Your answer must be every line below, repeated exactly.

§ Exercise data:
───

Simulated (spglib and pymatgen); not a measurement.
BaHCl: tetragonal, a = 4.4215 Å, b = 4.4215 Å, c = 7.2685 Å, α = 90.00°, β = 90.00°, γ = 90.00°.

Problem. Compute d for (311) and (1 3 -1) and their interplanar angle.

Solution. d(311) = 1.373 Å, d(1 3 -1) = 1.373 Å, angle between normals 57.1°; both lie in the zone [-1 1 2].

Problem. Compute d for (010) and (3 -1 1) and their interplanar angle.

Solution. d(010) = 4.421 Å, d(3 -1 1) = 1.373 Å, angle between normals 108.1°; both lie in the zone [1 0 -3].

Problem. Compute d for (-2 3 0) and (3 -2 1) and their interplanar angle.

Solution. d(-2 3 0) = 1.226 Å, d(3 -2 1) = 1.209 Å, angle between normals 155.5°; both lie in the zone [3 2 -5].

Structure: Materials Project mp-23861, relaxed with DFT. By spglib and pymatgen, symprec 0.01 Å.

───

§ Your response:
Simulated (spglib and pymatgen); not a measurement.
BaHCl: tetragonal, a = 4.4215 Å, b = 4.4215 Å, c = 7.2685 Å, α = 90.00°, β = 90.00°, γ = 90.00°.

Problem. Compute d for (311) and (1 3 -1) and their interplanar angle.

Solution. d(311) = 1.373 Å, d(1 3 -1) = 1.373 Å, angle between normals 57.1°; both lie in the zone [-1 1 2].

Problem. Compute d for (010) and (3 -1 1) and their interplanar angle.

Solution. d(010) = 4.421 Å, d(3 -1 1) = 1.373 Å, angle between normals 108.1°; both lie in the zone [1 0 -3].

Problem. Compute d for (-2 3 0) and (3 -2 1) and their interplanar angle.

Solution. d(-2 3 0) = 1.226 Å, d(3 -2 1) = 1.209 Å, angle between normals 155.5°; both lie in the zone [3 2 -5].

Structure: Materials Project mp-23861, relaxed with DFT. By spglib and pymatgen, symprec 0.01 Å.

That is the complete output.